◆ Recorded data:
********************

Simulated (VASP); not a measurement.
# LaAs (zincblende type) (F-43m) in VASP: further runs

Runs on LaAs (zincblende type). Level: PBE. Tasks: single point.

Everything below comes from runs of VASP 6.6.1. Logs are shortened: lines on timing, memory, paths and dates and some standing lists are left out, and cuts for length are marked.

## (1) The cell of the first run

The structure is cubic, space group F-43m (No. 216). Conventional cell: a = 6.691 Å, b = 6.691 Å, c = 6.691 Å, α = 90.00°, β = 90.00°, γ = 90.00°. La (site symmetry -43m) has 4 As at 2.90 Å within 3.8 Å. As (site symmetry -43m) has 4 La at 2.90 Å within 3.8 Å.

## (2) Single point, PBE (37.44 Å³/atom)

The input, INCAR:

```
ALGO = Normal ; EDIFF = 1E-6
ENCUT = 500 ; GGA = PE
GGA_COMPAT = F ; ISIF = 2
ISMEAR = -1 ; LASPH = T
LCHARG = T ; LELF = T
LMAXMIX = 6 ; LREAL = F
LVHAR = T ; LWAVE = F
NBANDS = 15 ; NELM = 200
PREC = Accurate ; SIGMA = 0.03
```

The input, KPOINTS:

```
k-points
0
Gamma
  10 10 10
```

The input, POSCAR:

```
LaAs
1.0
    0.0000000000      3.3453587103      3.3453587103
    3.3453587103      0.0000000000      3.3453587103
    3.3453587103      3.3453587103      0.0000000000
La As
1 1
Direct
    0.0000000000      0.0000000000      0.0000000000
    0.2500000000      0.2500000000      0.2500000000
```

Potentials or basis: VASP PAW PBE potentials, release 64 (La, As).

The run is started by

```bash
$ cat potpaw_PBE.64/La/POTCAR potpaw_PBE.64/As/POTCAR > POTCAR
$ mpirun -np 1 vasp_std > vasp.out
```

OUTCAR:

********************

◆ Required action:
Within the data above, the lines from the one with "## (1) The cell of the first run" to the one with "The structure is" must be repeated exactly; no other line belongs in the answer.

◆ Response:
## (1) The cell of the first run

The structure is cubic, space group F-43m (No. 216). Conventional cell: a = 6.691 Å, b = 6.691 Å, c = 6.691 Å, α = 90.00°, β = 90.00°, γ = 90.00°. La (site symmetry -43m) has 4 As at 2.90 Å within 3.8 Å. As (site symmetry -43m) has 4 La at 2.90 Å within 3.8 Å.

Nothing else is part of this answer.